WORK ORDER:
From the first line of the records down to the one that holds "More tests of", transcribe each line exactly and add nothing.

PROVIDED MATERIAL:
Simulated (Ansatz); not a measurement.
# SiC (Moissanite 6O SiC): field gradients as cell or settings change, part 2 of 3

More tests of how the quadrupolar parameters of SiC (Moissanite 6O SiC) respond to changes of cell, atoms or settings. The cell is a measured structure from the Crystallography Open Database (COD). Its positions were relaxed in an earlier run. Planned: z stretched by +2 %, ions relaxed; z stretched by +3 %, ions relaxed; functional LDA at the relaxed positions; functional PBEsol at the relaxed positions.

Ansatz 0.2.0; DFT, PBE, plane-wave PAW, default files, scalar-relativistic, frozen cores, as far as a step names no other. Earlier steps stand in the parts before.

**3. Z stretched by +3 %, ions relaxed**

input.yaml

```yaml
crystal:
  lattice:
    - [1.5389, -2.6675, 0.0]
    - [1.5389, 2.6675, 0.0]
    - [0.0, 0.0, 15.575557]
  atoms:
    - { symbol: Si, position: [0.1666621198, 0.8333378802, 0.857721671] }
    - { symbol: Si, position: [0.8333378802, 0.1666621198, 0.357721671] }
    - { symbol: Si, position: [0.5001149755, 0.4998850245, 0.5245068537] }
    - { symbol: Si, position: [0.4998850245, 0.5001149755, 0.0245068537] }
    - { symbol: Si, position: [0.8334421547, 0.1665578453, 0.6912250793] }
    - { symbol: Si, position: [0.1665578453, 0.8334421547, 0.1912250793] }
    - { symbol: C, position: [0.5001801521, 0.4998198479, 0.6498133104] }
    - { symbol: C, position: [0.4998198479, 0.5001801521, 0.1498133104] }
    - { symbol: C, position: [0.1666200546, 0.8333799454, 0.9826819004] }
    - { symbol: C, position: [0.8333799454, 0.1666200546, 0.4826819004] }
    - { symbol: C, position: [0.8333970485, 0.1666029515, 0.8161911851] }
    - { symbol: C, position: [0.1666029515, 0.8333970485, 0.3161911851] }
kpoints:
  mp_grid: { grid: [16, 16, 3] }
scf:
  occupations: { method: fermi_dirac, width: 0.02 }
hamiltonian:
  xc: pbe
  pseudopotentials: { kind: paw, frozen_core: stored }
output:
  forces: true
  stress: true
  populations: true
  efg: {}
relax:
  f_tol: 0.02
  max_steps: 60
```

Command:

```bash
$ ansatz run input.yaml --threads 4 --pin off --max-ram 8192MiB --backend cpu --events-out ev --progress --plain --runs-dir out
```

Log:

EXERCISE ANSWER:
Simulated (Ansatz); not a measurement.
# SiC (Moissanite 6O SiC): field gradients as cell or settings change, part 2 of 3

More tests of how the quadrupolar parameters of SiC (Moissanite 6O SiC) respond to changes of cell, atoms or settings. The cell is a measured structure from the Crystallography Open Database (COD). Its positions were relaxed in an earlier run. Planned: z stretched by +2 %, ions relaxed; z stretched by +3 %, ions relaxed; functional LDA at the relaxed positions; functional PBEsol at the relaxed positions.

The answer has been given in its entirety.